BRIEF →
Your task is to return the data below, word for word.

* * * * * * * * *
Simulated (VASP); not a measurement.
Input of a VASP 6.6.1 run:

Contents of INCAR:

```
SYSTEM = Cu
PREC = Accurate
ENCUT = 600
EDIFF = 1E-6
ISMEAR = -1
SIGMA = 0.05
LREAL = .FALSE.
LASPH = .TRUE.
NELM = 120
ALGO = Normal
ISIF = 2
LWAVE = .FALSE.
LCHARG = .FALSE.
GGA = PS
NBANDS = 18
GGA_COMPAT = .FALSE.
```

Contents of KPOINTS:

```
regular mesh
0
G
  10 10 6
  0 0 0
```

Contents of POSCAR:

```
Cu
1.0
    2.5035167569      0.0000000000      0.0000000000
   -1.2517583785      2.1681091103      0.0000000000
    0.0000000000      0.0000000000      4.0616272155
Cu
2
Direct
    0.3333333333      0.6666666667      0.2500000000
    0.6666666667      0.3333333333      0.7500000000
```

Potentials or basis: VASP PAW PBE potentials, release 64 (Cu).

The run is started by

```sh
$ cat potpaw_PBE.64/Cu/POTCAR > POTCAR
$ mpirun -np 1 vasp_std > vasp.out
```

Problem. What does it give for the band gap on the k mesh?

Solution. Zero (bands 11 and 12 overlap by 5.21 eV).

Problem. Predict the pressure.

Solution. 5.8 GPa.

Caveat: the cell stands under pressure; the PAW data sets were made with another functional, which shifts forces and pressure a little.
* * * * * * * * *

EXERCISE ANSWER →
Simulated (VASP); not a measurement.
Input of a VASP 6.6.1 run:

Contents of INCAR:

```
SYSTEM = Cu
PREC = Accurate
ENCUT = 600
EDIFF = 1E-6
ISMEAR = -1
SIGMA = 0.05
LREAL = .FALSE.
LASPH = .TRUE.
NELM = 120
ALGO = Normal
ISIF = 2
LWAVE = .FALSE.
LCHARG = .FALSE.
GGA = PS
NBANDS = 18
GGA_COMPAT = .FALSE.
```

Contents of KPOINTS:

```
regular mesh
0
G
  10 10 6
  0 0 0
```

Contents of POSCAR:

```
Cu
1.0
    2.5035167569      0.0000000000      0.0000000000
   -1.2517583785      2.1681091103      0.0000000000
    0.0000000000      0.0000000000      4.0616272155
Cu
2
Direct
    0.3333333333      0.6666666667      0.2500000000
    0.6666666667      0.3333333333      0.7500000000
```

Potentials or basis: VASP PAW PBE potentials, release 64 (Cu).

The run is started by

```sh
$ cat potpaw_PBE.64/Cu/POTCAR > POTCAR
$ mpirun -np 1 vasp_std > vasp.out
```

Problem. What does it give for the band gap on the k mesh?

Solution. Zero (bands 11 and 12 overlap by 5.21 eV).

Problem. Predict the pressure.

Solution. 5.8 GPa.

Caveat: the cell stands under pressure; the PAW data sets were made with another functional, which shifts forces and pressure a little.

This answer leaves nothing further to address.